▶ [INFORMATION PROVIDED]:
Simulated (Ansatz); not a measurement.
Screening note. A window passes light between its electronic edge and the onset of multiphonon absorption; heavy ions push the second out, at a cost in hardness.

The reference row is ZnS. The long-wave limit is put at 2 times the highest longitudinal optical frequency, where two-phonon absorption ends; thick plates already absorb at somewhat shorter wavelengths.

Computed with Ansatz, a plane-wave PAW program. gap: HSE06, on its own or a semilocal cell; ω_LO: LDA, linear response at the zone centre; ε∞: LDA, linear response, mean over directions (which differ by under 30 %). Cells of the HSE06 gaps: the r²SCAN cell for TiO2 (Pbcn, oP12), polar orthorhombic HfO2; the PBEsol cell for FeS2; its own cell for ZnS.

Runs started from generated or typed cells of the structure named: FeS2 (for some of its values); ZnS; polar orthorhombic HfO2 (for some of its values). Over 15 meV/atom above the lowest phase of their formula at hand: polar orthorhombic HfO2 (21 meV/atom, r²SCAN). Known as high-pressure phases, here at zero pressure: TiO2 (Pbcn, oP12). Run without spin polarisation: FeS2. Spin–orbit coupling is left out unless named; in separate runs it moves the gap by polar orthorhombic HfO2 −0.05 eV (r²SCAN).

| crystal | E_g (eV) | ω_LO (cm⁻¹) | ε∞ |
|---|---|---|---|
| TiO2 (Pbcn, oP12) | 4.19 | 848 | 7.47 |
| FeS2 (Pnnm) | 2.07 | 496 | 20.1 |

▶ [WORK INSTRUCTION]:
The listing above has to be repeated exactly, down to the last line.

▶ [REPLY]:
Simulated (Ansatz); not a measurement.
Screening note. A window passes light between its electronic edge and the onset of multiphonon absorption; heavy ions push the second out, at a cost in hardness.

The reference row is ZnS. The long-wave limit is put at 2 times the highest longitudinal optical frequency, where two-phonon absorption ends; thick plates already absorb at somewhat shorter wavelengths.

Computed with Ansatz, a plane-wave PAW program. gap: HSE06, on its own or a semilocal cell; ω_LO: LDA, linear response at the zone centre; ε∞: LDA, linear response, mean over directions (which differ by under 30 %). Cells of the HSE06 gaps: the r²SCAN cell for TiO2 (Pbcn, oP12), polar orthorhombic HfO2; the PBEsol cell for FeS2; its own cell for ZnS.

Runs started from generated or typed cells of the structure named: FeS2 (for some of its values); ZnS; polar orthorhombic HfO2 (for some of its values). Over 15 meV/atom above the lowest phase of their formula at hand: polar orthorhombic HfO2 (21 meV/atom, r²SCAN). Known as high-pressure phases, here at zero pressure: TiO2 (Pbcn, oP12). Run without spin polarisation: FeS2. Spin–orbit coupling is left out unless named; in separate runs it moves the gap by polar orthorhombic HfO2 −0.05 eV (r²SCAN).

| crystal | E_g (eV) | ω_LO (cm⁻¹) | ε∞ |
|---|---|---|---|
| TiO2 (Pbcn, oP12) | 4.19 | 848 | 7.47 |
| FeS2 (Pnnm) | 2.07 | 496 | 20.1 |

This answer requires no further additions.